**Supplied information**
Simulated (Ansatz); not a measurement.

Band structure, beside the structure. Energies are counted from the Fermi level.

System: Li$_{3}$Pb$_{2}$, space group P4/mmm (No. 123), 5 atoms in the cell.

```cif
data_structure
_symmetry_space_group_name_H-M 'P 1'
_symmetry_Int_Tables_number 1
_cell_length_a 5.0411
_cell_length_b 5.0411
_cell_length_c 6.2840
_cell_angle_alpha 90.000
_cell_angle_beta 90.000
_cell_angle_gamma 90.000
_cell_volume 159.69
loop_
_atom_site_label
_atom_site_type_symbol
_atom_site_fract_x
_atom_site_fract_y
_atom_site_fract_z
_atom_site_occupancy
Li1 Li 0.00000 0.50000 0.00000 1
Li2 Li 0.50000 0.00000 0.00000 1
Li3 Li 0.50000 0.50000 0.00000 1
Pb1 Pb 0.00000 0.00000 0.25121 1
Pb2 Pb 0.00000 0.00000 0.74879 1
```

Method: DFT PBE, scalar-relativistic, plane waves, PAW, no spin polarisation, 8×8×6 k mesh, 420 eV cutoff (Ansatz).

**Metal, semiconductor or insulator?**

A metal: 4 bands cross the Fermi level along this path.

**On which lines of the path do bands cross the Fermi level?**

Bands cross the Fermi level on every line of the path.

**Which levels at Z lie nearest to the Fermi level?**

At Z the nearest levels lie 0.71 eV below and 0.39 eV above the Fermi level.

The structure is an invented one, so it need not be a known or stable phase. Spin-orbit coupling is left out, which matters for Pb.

**Assigned task**
Give again, exactly as written, the lines running from the first line of the data above through the line that contains "At Z the nearest".

**Result**
Simulated (Ansatz); not a measurement.

Band structure, beside the structure. Energies are counted from the Fermi level.

System: Li$_{3}$Pb$_{2}$, space group P4/mmm (No. 123), 5 atoms in the cell.

```cif
data_structure
_symmetry_space_group_name_H-M 'P 1'
_symmetry_Int_Tables_number 1
_cell_length_a 5.0411
_cell_length_b 5.0411
_cell_length_c 6.2840
_cell_angle_alpha 90.000
_cell_angle_beta 90.000
_cell_angle_gamma 90.000
_cell_volume 159.69
loop_
_atom_site_label
_atom_site_type_symbol
_atom_site_fract_x
_atom_site_fract_y
_atom_site_fract_z
_atom_site_occupancy
Li1 Li 0.00000 0.50000 0.00000 1
Li2 Li 0.50000 0.00000 0.00000 1
Li3 Li 0.50000 0.50000 0.00000 1
Pb1 Pb 0.00000 0.00000 0.25121 1
Pb2 Pb 0.00000 0.00000 0.74879 1
```

Method: DFT PBE, scalar-relativistic, plane waves, PAW, no spin polarisation, 8×8×6 k mesh, 420 eV cutoff (Ansatz).

**Metal, semiconductor or insulator?**

A metal: 4 bands cross the Fermi level along this path.

**On which lines of the path do bands cross the Fermi level?**

Bands cross the Fermi level on every line of the path.

**Which levels at Z lie nearest to the Fermi level?**

At Z the nearest levels lie 0.71 eV below and 0.39 eV above the Fermi level.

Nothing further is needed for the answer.